Please write out all of the entries exactly as they appear.

— Information provided —
Start of Block
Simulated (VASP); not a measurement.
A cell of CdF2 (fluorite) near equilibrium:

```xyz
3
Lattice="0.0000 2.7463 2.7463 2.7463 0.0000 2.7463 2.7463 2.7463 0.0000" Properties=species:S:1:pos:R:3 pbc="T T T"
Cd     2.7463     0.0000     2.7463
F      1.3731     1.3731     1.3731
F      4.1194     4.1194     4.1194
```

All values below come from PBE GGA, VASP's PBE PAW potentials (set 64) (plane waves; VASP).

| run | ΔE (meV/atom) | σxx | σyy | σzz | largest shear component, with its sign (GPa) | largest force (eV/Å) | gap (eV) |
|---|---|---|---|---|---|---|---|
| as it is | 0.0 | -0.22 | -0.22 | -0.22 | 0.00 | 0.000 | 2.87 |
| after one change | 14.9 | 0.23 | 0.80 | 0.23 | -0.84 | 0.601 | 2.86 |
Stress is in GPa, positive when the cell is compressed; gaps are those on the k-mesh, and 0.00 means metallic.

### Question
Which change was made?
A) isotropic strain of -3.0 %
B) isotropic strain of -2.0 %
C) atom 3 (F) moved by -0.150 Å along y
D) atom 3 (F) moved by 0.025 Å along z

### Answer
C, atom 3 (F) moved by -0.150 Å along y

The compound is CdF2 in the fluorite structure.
End of Block

— Reply —
Simulated (VASP); not a measurement.
A cell of CdF2 (fluorite) near equilibrium:

```xyz
3
Lattice="0.0000 2.7463 2.7463 2.7463 0.0000 2.7463 2.7463 2.7463 0.0000" Properties=species:S:1:pos:R:3 pbc="T T T"
Cd     2.7463     0.0000     2.7463
F      1.3731     1.3731     1.3731
F      4.1194     4.1194     4.1194
```

All values below come from PBE GGA, VASP's PBE PAW potentials (set 64) (plane waves; VASP).

| run | ΔE (meV/atom) | σxx | σyy | σzz | largest shear component, with its sign (GPa) | largest force (eV/Å) | gap (eV) |
|---|---|---|---|---|---|---|---|
| as it is | 0.0 | -0.22 | -0.22 | -0.22 | 0.00 | 0.000 | 2.87 |
| after one change | 14.9 | 0.23 | 0.80 | 0.23 | -0.84 | 0.601 | 2.86 |
Stress is in GPa, positive when the cell is compressed; gaps are those on the k-mesh, and 0.00 means metallic.

### Question
Which change was made?
A) isotropic strain of -3.0 %
B) isotropic strain of -2.0 %
C) atom 3 (F) moved by -0.150 Å along y
D) atom 3 (F) moved by 0.025 Å along z

### Answer
C, atom 3 (F) moved by -0.150 Å along y

The compound is CdF2 in the fluorite structure.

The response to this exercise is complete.